■ Activity ■
Print the first line of the records below and every line after it, up to and including the line with "a displaced atom**". Print nothing else.

■ Data for analysis ■

..............................

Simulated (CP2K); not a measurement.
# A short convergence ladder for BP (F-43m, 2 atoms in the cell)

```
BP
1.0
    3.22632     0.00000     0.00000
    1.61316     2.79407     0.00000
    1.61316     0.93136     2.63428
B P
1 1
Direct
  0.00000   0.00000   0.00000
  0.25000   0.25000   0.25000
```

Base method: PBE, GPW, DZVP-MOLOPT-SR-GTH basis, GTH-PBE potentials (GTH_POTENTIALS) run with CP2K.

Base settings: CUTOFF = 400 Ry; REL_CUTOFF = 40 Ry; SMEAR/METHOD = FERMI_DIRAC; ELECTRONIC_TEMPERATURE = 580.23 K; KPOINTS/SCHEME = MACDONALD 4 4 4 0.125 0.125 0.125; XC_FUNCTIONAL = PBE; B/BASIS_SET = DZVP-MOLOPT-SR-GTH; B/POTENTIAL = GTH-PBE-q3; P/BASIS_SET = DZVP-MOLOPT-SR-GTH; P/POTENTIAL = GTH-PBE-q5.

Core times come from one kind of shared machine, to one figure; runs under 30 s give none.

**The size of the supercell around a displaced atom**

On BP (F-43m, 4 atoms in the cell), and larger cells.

..............................

■ Written reply ■
Simulated (CP2K); not a measurement.
# A short convergence ladder for BP (F-43m, 2 atoms in the cell)

```
BP
1.0
    3.22632     0.00000     0.00000
    1.61316     2.79407     0.00000
    1.61316     0.93136     2.63428
B P
1 1
Direct
  0.00000   0.00000   0.00000
  0.25000   0.25000   0.25000
```

Base method: PBE, GPW, DZVP-MOLOPT-SR-GTH basis, GTH-PBE potentials (GTH_POTENTIALS) run with CP2K.

Base settings: CUTOFF = 400 Ry; REL_CUTOFF = 40 Ry; SMEAR/METHOD = FERMI_DIRAC; ELECTRONIC_TEMPERATURE = 580.23 K; KPOINTS/SCHEME = MACDONALD 4 4 4 0.125 0.125 0.125; XC_FUNCTIONAL = PBE; B/BASIS_SET = DZVP-MOLOPT-SR-GTH; B/POTENTIAL = GTH-PBE-q3; P/BASIS_SET = DZVP-MOLOPT-SR-GTH; P/POTENTIAL = GTH-PBE-q5.

Core times come from one kind of shared machine, to one figure; runs under 30 s give none.

**The size of the supercell around a displaced atom**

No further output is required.